EXTRACTED DATA >>
******

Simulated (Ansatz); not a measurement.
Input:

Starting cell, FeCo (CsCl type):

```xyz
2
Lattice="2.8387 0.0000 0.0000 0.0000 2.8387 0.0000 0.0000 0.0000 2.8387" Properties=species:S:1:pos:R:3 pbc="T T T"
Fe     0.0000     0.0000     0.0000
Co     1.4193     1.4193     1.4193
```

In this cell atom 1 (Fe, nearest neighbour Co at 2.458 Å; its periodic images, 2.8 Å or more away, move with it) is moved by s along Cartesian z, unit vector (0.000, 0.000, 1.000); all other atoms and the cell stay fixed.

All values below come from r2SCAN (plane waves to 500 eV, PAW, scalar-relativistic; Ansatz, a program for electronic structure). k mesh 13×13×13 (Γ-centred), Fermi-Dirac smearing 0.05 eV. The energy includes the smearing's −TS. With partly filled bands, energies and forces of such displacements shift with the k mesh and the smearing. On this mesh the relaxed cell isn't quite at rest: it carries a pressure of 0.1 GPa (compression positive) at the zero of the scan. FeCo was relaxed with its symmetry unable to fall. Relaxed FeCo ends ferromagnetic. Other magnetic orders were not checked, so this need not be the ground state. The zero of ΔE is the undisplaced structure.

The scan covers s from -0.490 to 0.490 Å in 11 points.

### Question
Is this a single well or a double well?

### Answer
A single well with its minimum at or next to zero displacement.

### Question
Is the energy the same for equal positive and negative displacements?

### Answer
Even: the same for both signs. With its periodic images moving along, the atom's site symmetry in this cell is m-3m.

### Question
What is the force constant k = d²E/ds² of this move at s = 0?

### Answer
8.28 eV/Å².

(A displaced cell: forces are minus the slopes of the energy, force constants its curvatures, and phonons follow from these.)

******

WORK ITEM >>
Reproduce verbatim the range of lines that opens the records and closes with the line containing "8.28 eV/Å².". Omit everything after it.

TASK SOLUTION >>
Simulated (Ansatz); not a measurement.
Input:

Starting cell, FeCo (CsCl type):

```xyz
2
Lattice="2.8387 0.0000 0.0000 0.0000 2.8387 0.0000 0.0000 0.0000 2.8387" Properties=species:S:1:pos:R:3 pbc="T T T"
Fe     0.0000     0.0000     0.0000
Co     1.4193     1.4193     1.4193
```

In this cell atom 1 (Fe, nearest neighbour Co at 2.458 Å; its periodic images, 2.8 Å or more away, move with it) is moved by s along Cartesian z, unit vector (0.000, 0.000, 1.000); all other atoms and the cell stay fixed.

All values below come from r2SCAN (plane waves to 500 eV, PAW, scalar-relativistic; Ansatz, a program for electronic structure). k mesh 13×13×13 (Γ-centred), Fermi-Dirac smearing 0.05 eV. The energy includes the smearing's −TS. With partly filled bands, energies and forces of such displacements shift with the k mesh and the smearing. On this mesh the relaxed cell isn't quite at rest: it carries a pressure of 0.1 GPa (compression positive) at the zero of the scan. FeCo was relaxed with its symmetry unable to fall. Relaxed FeCo ends ferromagnetic. Other magnetic orders were not checked, so this need not be the ground state. The zero of ΔE is the undisplaced structure.

The scan covers s from -0.490 to 0.490 Å in 11 points.

### Question
Is this a single well or a double well?

### Answer
A single well with its minimum at or next to zero displacement.

### Question
Is the energy the same for equal positive and negative displacements?

### Answer
Even: the same for both signs. With its periodic images moving along, the atom's site symmetry in this cell is m-3m.

### Question
What is the force constant k = d²E/ds² of this move at s = 0?

### Answer
8.28 eV/Å².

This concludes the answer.